**Information provided**.
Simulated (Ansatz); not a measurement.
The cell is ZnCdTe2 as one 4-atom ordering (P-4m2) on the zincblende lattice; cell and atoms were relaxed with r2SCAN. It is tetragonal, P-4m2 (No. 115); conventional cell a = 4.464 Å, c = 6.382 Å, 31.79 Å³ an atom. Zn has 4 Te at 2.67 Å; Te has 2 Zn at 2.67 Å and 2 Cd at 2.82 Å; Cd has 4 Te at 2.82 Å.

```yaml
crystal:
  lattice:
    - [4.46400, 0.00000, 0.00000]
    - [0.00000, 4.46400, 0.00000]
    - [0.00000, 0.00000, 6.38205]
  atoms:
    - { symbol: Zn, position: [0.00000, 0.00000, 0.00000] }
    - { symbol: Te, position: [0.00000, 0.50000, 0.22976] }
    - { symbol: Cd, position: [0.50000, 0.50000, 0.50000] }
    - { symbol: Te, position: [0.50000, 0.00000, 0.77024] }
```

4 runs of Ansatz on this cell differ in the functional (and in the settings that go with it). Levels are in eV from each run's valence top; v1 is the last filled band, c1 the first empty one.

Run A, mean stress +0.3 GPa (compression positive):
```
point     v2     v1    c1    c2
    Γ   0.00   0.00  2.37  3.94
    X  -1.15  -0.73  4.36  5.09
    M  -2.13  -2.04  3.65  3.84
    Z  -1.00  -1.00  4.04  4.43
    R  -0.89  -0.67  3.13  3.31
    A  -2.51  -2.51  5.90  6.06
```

**Requirement**. What you return should be the lines from the start of the data through the line with "4 runs of Ansatz", quoted exactly and nothing more.

**Worked solution**.
Simulated (Ansatz); not a measurement.
The cell is ZnCdTe2 as one 4-atom ordering (P-4m2) on the zincblende lattice; cell and atoms were relaxed with r2SCAN. It is tetragonal, P-4m2 (No. 115); conventional cell a = 4.464 Å, c = 6.382 Å, 31.79 Å³ an atom. Zn has 4 Te at 2.67 Å; Te has 2 Zn at 2.67 Å and 2 Cd at 2.82 Å; Cd has 4 Te at 2.82 Å.

```yaml
crystal:
  lattice:
    - [4.46400, 0.00000, 0.00000]
    - [0.00000, 4.46400, 0.00000]
    - [0.00000, 0.00000, 6.38205]
  atoms:
    - { symbol: Zn, position: [0.00000, 0.00000, 0.00000] }
    - { symbol: Te, position: [0.00000, 0.50000, 0.22976] }
    - { symbol: Cd, position: [0.50000, 0.50000, 0.50000] }
    - { symbol: Te, position: [0.50000, 0.00000, 0.77024] }
```

4 runs of Ansatz on this cell differ in the functional (and in the settings that go with it). Levels are in eV from each run's valence top; v1 is the last filled band, c1 the first empty one.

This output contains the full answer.